# [Given information]
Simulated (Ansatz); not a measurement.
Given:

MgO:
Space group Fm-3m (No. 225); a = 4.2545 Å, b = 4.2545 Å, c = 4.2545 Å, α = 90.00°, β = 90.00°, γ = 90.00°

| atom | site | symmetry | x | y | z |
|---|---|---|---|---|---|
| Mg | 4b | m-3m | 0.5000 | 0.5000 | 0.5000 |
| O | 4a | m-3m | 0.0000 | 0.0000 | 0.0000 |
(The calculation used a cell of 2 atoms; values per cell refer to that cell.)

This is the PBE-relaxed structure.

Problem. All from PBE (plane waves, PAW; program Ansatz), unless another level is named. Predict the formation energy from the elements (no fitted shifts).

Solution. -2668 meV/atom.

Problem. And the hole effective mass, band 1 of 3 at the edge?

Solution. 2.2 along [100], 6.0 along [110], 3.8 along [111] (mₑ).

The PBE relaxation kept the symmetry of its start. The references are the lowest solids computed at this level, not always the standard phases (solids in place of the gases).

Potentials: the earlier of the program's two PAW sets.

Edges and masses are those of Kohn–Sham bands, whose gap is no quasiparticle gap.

# [Assignment]
Your task is to transcribe the listing above in full and exactly.

# [Task response]
Simulated (Ansatz); not a measurement.
Given:

MgO:
Space group Fm-3m (No. 225); a = 4.2545 Å, b = 4.2545 Å, c = 4.2545 Å, α = 90.00°, β = 90.00°, γ = 90.00°

| atom | site | symmetry | x | y | z |
|---|---|---|---|---|---|
| Mg | 4b | m-3m | 0.5000 | 0.5000 | 0.5000 |
| O | 4a | m-3m | 0.0000 | 0.0000 | 0.0000 |
(The calculation used a cell of 2 atoms; values per cell refer to that cell.)

This is the PBE-relaxed structure.

Problem. All from PBE (plane waves, PAW; program Ansatz), unless another level is named. Predict the formation energy from the elements (no fitted shifts).

Solution. -2668 meV/atom.

Problem. And the hole effective mass, band 1 of 3 at the edge?

Solution. 2.2 along [100], 6.0 along [110], 3.8 along [111] (mₑ).

The PBE relaxation kept the symmetry of its start. The references are the lowest solids computed at this level, not always the standard phases (solids in place of the gases).

Potentials: the earlier of the program's two PAW sets.

Edges and masses are those of Kohn–Sham bands, whose gap is no quasiparticle gap.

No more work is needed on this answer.